- EXERCISE -
Output every record exactly, and nothing more.

- EXERCISE DATA -
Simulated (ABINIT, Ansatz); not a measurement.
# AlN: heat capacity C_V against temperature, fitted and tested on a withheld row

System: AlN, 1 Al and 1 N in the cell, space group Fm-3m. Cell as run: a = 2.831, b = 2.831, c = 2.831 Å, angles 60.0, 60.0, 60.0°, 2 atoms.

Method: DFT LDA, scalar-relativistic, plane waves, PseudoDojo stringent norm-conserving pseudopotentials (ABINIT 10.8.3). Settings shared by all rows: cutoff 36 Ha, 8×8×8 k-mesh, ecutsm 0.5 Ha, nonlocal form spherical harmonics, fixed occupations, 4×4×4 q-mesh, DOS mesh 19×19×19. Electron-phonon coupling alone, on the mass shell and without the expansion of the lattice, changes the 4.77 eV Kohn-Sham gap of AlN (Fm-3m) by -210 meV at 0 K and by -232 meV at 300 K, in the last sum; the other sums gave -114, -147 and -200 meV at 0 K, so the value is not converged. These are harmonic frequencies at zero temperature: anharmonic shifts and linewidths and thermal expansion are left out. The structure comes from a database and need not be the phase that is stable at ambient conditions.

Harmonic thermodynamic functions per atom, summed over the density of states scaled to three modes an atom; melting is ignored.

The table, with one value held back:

- RESPONSE BOX -
Simulated (ABINIT, Ansatz); not a measurement.
# AlN: heat capacity C_V against temperature, fitted and tested on a withheld row

System: AlN, 1 Al and 1 N in the cell, space group Fm-3m. Cell as run: a = 2.831, b = 2.831, c = 2.831 Å, angles 60.0, 60.0, 60.0°, 2 atoms.

Method: DFT LDA, scalar-relativistic, plane waves, PseudoDojo stringent norm-conserving pseudopotentials (ABINIT 10.8.3). Settings shared by all rows: cutoff 36 Ha, 8×8×8 k-mesh, ecutsm 0.5 Ha, nonlocal form spherical harmonics, fixed occupations, 4×4×4 q-mesh, DOS mesh 19×19×19. Electron-phonon coupling alone, on the mass shell and without the expansion of the lattice, changes the 4.77 eV Kohn-Sham gap of AlN (Fm-3m) by -210 meV at 0 K and by -232 meV at 300 K, in the last sum; the other sums gave -114, -147 and -200 meV at 0 K, so the value is not converged. These are harmonic frequencies at zero temperature: anharmonic shifts and linewidths and thermal expansion are left out. The structure comes from a database and need not be the phase that is stable at ambient conditions.

Harmonic thermodynamic functions per atom, summed over the density of states scaled to three modes an atom; melting is ignored.

The table, with one value held back:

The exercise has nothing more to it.